*Brief*
First find the line with "The structure was" in the entries below, then set down exactly every line through the line with "### 2. Rough relaxation", that line included.

BEGIN
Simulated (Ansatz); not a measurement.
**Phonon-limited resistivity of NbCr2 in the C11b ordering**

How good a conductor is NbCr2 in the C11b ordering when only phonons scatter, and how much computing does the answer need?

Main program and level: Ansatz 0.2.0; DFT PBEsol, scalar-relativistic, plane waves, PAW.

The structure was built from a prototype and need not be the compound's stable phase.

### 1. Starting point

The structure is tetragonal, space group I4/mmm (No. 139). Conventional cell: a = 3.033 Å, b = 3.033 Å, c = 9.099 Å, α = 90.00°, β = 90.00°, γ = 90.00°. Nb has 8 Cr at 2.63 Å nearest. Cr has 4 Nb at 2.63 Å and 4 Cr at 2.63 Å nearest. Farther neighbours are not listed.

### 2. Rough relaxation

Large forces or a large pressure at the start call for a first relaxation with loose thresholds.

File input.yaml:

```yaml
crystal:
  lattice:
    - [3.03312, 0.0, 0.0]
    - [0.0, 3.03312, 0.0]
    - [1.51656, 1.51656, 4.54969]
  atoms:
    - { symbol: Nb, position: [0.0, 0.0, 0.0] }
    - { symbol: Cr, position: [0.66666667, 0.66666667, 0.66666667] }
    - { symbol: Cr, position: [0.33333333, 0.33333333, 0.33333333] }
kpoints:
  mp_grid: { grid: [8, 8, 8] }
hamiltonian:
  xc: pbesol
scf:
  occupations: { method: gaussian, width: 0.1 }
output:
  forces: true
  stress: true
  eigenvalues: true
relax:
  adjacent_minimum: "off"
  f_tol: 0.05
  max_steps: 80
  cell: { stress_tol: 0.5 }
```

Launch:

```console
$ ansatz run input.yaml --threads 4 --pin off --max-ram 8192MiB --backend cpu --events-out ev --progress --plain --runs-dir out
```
END

*Task solution*
The structure was built from a prototype and need not be the compound's stable phase.

### 1. Starting point

The structure is tetragonal, space group I4/mmm (No. 139). Conventional cell: a = 3.033 Å, b = 3.033 Å, c = 9.099 Å, α = 90.00°, β = 90.00°, γ = 90.00°. Nb has 8 Cr at 2.63 Å nearest. Cr has 4 Nb at 2.63 Å and 4 Cr at 2.63 Å nearest. Farther neighbours are not listed.

### 2. Rough relaxation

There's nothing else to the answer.